* _Work instruction_
All the data should be printed again exactly as written.

* _Provided information_
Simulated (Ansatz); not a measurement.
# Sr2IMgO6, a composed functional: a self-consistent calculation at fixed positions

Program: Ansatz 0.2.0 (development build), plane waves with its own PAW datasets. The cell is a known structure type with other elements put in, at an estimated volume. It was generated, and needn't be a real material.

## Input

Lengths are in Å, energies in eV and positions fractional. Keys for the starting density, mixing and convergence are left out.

* _Task response_
Simulated (Ansatz); not a measurement.
# Sr2IMgO6, a composed functional: a self-consistent calculation at fixed positions

Program: Ansatz 0.2.0 (development build), plane waves with its own PAW datasets. The cell is a known structure type with other elements put in, at an estimated volume. It was generated, and needn't be a real material.

## Input

Lengths are in Å, energies in eV and positions fractional. Keys for the starting density, mixing and convergence are left out.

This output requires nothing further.